───
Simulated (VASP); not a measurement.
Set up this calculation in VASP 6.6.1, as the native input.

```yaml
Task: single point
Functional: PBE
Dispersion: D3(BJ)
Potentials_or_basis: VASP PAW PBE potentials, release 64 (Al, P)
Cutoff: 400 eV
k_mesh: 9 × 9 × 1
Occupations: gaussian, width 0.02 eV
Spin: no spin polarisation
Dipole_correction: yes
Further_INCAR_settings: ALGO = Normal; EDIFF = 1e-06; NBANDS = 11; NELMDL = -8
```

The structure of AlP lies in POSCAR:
───

> _Work request_
Every entry above needs to be written out again exactly.

> _Result_
Simulated (VASP); not a measurement.
Set up this calculation in VASP 6.6.1, as the native input.

```yaml
Task: single point
Functional: PBE
Dispersion: D3(BJ)
Potentials_or_basis: VASP PAW PBE potentials, release 64 (Al, P)
Cutoff: 400 eV
k_mesh: 9 × 9 × 1
Occupations: gaussian, width 0.02 eV
Spin: no spin polarisation
Dipole_correction: yes
Further_INCAR_settings: ALGO = Normal; EDIFF = 1e-06; NBANDS = 11; NELMDL = -8
```

The structure of AlP lies in POSCAR:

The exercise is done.